→ Requirement
Will you give every entry again exactly as it stands?

--- START ---

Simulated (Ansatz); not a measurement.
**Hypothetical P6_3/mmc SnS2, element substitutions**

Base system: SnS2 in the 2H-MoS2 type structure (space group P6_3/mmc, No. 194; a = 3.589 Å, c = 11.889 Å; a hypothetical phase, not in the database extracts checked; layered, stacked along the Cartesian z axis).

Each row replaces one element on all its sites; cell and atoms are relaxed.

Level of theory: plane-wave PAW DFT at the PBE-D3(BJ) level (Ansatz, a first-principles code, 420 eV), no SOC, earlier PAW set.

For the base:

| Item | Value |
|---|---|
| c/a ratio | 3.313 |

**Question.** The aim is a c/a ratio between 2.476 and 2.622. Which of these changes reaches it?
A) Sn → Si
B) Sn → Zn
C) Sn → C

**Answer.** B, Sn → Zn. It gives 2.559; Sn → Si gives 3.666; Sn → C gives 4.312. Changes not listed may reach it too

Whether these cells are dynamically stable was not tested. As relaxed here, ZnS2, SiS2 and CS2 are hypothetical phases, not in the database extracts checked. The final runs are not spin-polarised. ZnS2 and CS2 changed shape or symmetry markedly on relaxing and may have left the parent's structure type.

--- END ---

→ Answer area
Simulated (Ansatz); not a measurement.
**Hypothetical P6_3/mmc SnS2, element substitutions**

Base system: SnS2 in the 2H-MoS2 type structure (space group P6_3/mmc, No. 194; a = 3.589 Å, c = 11.889 Å; a hypothetical phase, not in the database extracts checked; layered, stacked along the Cartesian z axis).

Each row replaces one element on all its sites; cell and atoms are relaxed.

Level of theory: plane-wave PAW DFT at the PBE-D3(BJ) level (Ansatz, a first-principles code, 420 eV), no SOC, earlier PAW set.

For the base:

| Item | Value |
|---|---|
| c/a ratio | 3.313 |

**Question.** The aim is a c/a ratio between 2.476 and 2.622. Which of these changes reaches it?
A) Sn → Si
B) Sn → Zn
C) Sn → C

**Answer.** B, Sn → Zn. It gives 2.559; Sn → Si gives 3.666; Sn → C gives 4.312. Changes not listed may reach it too

Whether these cells are dynamically stable was not tested. As relaxed here, ZnS2, SiS2 and CS2 are hypothetical phases, not in the database extracts checked. The final runs are not spin-polarised. ZnS2 and CS2 changed shape or symmetry markedly on relaxing and may have left the parent's structure type.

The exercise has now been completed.